▶ _WORK INSTRUCTION_
Reproduce exactly, from the data that follows, the line with "Relaxed-ion elastic tensor", the line with "crystal mechanically stable?", and every line that lies between them.

◆ ◆ ◆ ◆ ◆
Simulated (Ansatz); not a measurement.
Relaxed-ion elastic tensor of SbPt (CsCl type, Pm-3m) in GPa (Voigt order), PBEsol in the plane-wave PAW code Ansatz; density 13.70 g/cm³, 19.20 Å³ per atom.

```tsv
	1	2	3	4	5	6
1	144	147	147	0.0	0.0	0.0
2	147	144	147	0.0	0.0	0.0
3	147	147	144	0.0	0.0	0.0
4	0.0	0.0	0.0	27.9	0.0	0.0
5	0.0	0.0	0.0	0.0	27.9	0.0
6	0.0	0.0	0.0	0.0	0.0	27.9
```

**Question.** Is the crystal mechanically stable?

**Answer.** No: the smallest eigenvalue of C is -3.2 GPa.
◆ ◆ ◆ ◆ ◆

▶ _WRITTEN RESPONSE_
Relaxed-ion elastic tensor of SbPt (CsCl type, Pm-3m) in GPa (Voigt order), PBEsol in the plane-wave PAW code Ansatz; density 13.70 g/cm³, 19.20 Å³ per atom.

```tsv
	1	2	3	4	5	6
1	144	147	147	0.0	0.0	0.0
2	147	144	147	0.0	0.0	0.0
3	147	147	144	0.0	0.0	0.0
4	0.0	0.0	0.0	27.9	0.0	0.0
5	0.0	0.0	0.0	0.0	27.9	0.0
6	0.0	0.0	0.0	0.0	0.0	27.9
```

**Question.** Is the crystal mechanically stable?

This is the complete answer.